DATASET CONTENT
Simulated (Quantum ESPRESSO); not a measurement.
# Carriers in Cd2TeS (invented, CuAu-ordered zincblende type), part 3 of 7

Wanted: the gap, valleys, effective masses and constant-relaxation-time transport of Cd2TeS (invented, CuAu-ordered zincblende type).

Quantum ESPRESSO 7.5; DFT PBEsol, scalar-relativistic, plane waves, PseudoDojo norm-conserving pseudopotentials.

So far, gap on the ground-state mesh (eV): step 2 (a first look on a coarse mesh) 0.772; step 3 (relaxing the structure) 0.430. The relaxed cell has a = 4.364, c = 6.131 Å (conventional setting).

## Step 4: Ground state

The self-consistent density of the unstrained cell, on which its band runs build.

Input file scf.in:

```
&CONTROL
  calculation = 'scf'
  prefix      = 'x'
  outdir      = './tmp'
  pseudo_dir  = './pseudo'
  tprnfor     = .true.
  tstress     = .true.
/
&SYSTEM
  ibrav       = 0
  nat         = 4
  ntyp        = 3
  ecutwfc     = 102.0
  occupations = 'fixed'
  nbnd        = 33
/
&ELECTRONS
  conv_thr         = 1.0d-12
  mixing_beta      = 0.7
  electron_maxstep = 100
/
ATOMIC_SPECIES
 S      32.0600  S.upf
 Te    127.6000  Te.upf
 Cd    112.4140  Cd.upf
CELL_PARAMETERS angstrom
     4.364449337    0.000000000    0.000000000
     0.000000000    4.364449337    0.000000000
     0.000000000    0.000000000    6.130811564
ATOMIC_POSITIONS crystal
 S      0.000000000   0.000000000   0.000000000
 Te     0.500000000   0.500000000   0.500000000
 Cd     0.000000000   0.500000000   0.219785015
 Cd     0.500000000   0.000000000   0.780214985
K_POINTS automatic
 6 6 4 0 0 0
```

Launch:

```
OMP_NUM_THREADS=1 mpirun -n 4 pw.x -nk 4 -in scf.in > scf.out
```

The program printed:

WORK REQUEST
Taking the listing above as the source, transcribe only the lines starting at the line with "# Carriers in" and going through the line with "## Step 4: Ground state", unaltered and with both ends included.

RESULT
# Carriers in Cd2TeS (invented, CuAu-ordered zincblende type), part 3 of 7

Wanted: the gap, valleys, effective masses and constant-relaxation-time transport of Cd2TeS (invented, CuAu-ordered zincblende type).

Quantum ESPRESSO 7.5; DFT PBEsol, scalar-relativistic, plane waves, PseudoDojo norm-conserving pseudopotentials.

So far, gap on the ground-state mesh (eV): step 2 (a first look on a coarse mesh) 0.772; step 3 (relaxing the structure) 0.430. The relaxed cell has a = 4.364, c = 6.131 Å (conventional setting).

## Step 4: Ground state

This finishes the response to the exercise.